-- Input data follows --
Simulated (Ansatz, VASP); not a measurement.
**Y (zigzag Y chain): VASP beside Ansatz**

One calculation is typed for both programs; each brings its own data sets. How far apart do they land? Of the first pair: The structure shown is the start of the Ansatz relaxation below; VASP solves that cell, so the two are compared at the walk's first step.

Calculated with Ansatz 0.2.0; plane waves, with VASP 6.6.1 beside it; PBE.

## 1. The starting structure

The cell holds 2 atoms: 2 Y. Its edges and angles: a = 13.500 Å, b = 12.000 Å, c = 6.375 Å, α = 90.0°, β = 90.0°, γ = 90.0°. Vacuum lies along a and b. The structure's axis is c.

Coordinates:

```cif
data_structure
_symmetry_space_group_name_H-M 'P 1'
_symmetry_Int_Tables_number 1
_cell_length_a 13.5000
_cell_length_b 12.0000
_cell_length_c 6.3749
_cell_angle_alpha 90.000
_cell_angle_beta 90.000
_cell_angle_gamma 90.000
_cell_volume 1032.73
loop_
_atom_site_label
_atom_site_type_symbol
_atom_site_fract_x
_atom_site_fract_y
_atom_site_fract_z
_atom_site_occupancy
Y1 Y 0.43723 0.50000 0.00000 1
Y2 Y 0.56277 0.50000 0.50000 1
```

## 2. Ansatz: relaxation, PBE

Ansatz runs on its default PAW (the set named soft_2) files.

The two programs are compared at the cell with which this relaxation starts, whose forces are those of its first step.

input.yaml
-- Input data concluded --

§ **Work instruction**: Copy each record from above exactly, and include every line.

§ **Written reply**:
Simulated (Ansatz, VASP); not a measurement.
**Y (zigzag Y chain): VASP beside Ansatz**

One calculation is typed for both programs; each brings its own data sets. How far apart do they land? Of the first pair: The structure shown is the start of the Ansatz relaxation below; VASP solves that cell, so the two are compared at the walk's first step.

Calculated with Ansatz 0.2.0; plane waves, with VASP 6.6.1 beside it; PBE.

## 1. The starting structure

The cell holds 2 atoms: 2 Y. Its edges and angles: a = 13.500 Å, b = 12.000 Å, c = 6.375 Å, α = 90.0°, β = 90.0°, γ = 90.0°. Vacuum lies along a and b. The structure's axis is c.

Coordinates:

```cif
data_structure
_symmetry_space_group_name_H-M 'P 1'
_symmetry_Int_Tables_number 1
_cell_length_a 13.5000
_cell_length_b 12.0000
_cell_length_c 6.3749
_cell_angle_alpha 90.000
_cell_angle_beta 90.000
_cell_angle_gamma 90.000
_cell_volume 1032.73
loop_
_atom_site_label
_atom_site_type_symbol
_atom_site_fract_x
_atom_site_fract_y
_atom_site_fract_z
_atom_site_occupancy
Y1 Y 0.43723 0.50000 0.00000 1
Y2 Y 0.56277 0.50000 0.50000 1
```

## 2. Ansatz: relaxation, PBE

Ansatz runs on its default PAW (the set named soft_2) files.

The two programs are compared at the cell with which this relaxation starts, whose forces are those of its first step.

input.yaml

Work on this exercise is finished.